- - - - -

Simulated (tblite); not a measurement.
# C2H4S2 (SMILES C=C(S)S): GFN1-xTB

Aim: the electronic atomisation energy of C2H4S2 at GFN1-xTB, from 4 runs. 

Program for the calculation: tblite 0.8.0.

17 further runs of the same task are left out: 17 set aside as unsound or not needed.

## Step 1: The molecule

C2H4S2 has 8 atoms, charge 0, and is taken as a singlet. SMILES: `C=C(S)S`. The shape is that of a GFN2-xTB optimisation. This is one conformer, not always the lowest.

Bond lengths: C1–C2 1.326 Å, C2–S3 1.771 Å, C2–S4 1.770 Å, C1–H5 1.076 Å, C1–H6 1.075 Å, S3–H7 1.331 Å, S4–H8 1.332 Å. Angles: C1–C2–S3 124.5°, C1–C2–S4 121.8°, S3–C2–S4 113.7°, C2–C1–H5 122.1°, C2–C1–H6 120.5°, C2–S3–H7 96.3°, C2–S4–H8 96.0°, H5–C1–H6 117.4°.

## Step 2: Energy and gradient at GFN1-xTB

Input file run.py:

- - - - -

Restate word for word only the lines above from the line containing "Bond lengths: C1–C2" to the line containing "## Step 2: Energy and gradient at GFN1-xTB", both of them included.

PROBLEM SOLUTION ->
Bond lengths: C1–C2 1.326 Å, C2–S3 1.771 Å, C2–S4 1.770 Å, C1–H5 1.076 Å, C1–H6 1.075 Å, S3–H7 1.331 Å, S4–H8 1.332 Å. Angles: C1–C2–S3 124.5°, C1–C2–S4 121.8°, S3–C2–S4 113.7°, C2–C1–H5 122.1°, C2–C1–H6 120.5°, C2–S3–H7 96.3°, C2–S4–H8 96.0°, H5–C1–H6 117.4°.

## Step 2: Energy and gradient at GFN1-xTB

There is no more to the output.